####

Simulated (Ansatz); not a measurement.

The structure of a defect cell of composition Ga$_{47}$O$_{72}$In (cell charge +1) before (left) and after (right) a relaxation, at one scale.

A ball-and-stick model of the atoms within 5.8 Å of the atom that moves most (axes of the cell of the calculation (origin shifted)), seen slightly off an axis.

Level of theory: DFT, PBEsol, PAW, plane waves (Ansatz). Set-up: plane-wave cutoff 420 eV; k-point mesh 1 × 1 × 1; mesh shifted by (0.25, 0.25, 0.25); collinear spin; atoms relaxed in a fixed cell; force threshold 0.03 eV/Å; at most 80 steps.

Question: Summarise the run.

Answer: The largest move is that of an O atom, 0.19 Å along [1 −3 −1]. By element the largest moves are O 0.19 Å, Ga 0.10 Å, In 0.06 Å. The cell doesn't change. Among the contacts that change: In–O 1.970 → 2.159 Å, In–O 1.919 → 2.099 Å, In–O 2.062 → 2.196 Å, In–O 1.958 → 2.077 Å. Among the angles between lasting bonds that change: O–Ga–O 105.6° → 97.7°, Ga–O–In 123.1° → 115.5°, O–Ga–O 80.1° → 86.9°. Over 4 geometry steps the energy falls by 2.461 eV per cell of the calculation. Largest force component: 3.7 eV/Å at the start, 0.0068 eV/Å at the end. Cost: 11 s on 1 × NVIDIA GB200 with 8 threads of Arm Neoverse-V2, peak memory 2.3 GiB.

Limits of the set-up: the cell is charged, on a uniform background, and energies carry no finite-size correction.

####

From the records above, quote only the lines running from the line with "The structure of" to the line with "A ball-and-stick model", both lines included.

EXERCISE RESPONSE -
The structure of a defect cell of composition Ga$_{47}$O$_{72}$In (cell charge +1) before (left) and after (right) a relaxation, at one scale.

A ball-and-stick model of the atoms within 5.8 Å of the atom that moves most (axes of the cell of the calculation (origin shifted)), seen slightly off an axis.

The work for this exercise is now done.